> WORK ITEM: In the reply, include exactly the lines of the entries below from the first to the line with "# Pt3Pb: pressure against volume", that line included.

> DATASET:
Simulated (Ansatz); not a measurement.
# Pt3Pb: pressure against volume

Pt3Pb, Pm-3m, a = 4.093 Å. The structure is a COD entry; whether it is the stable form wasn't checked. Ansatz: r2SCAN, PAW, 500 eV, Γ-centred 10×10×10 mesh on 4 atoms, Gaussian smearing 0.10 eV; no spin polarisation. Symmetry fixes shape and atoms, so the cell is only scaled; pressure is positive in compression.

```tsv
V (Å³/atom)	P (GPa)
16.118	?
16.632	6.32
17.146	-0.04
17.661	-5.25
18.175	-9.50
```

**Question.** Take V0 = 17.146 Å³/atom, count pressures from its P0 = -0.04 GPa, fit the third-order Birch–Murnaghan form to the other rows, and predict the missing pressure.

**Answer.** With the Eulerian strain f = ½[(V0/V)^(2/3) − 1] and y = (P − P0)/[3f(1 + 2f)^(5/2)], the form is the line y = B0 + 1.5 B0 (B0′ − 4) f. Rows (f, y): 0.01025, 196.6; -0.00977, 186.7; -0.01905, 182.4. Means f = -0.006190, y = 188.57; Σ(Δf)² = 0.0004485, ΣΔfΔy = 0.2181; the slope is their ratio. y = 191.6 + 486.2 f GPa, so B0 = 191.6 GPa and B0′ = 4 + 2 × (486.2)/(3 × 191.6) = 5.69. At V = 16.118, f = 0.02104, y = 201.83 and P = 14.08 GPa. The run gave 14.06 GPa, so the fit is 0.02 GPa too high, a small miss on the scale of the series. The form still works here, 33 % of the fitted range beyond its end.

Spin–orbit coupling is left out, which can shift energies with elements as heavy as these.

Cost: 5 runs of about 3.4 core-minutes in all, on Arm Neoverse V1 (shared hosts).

> ANSWER SPACE:
Simulated (Ansatz); not a measurement.
# Pt3Pb: pressure against volume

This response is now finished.